[Dataset content]:
++++++++
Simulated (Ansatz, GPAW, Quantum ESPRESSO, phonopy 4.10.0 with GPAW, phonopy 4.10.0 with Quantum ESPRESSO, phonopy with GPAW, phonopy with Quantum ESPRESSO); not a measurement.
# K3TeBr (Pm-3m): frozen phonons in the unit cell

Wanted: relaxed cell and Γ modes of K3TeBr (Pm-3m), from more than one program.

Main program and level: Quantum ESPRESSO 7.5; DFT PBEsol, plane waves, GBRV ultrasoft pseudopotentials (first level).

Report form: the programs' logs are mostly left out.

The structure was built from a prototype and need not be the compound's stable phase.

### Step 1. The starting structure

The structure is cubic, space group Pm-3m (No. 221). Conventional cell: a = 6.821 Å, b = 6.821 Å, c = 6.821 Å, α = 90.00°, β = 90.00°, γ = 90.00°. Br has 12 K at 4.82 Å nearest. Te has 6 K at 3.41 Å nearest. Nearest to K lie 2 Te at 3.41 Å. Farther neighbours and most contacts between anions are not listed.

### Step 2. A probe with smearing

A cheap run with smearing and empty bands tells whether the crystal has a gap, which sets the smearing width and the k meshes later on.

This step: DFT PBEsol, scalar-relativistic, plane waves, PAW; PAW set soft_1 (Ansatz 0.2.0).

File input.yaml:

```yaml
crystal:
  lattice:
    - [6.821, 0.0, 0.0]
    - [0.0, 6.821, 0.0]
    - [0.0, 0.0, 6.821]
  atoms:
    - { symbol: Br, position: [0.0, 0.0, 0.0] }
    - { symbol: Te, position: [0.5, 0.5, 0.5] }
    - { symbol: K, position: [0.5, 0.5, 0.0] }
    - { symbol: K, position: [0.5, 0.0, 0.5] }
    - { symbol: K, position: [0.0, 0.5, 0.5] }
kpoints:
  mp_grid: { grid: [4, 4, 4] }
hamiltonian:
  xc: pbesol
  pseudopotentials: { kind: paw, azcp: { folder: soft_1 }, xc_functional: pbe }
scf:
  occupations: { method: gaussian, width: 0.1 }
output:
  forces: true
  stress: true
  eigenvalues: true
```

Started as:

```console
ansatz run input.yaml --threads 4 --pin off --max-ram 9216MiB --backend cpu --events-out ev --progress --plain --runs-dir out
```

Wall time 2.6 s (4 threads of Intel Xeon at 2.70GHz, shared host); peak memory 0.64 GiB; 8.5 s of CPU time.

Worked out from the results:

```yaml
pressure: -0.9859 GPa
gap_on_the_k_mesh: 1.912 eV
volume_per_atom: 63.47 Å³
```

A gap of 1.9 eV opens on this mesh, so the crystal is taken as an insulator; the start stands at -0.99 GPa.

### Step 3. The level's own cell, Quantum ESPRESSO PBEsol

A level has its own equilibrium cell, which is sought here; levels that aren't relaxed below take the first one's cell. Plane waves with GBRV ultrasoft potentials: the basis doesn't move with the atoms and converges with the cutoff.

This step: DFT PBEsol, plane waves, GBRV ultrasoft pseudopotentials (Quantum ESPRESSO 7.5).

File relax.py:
++++++++

[Exercise]: Out of the entries above, write out only the lines between the line holding "# K3TeBr (Pm-3m): frozen" and the line holding "The structure is", inclusive, each exactly as given.

[Reply]:
# K3TeBr (Pm-3m): frozen phonons in the unit cell

Wanted: relaxed cell and Γ modes of K3TeBr (Pm-3m), from more than one program.

Main program and level: Quantum ESPRESSO 7.5; DFT PBEsol, plane waves, GBRV ultrasoft pseudopotentials (first level).

Report form: the programs' logs are mostly left out.

The structure was built from a prototype and need not be the compound's stable phase.

### Step 1. The starting structure

The structure is cubic, space group Pm-3m (No. 221). Conventional cell: a = 6.821 Å, b = 6.821 Å, c = 6.821 Å, α = 90.00°, β = 90.00°, γ = 90.00°. Br has 12 K at 4.82 Å nearest. Te has 6 K at 3.41 Å nearest. Nearest to K lie 2 Te at 3.41 Å. Farther neighbours and most contacts between anions are not listed.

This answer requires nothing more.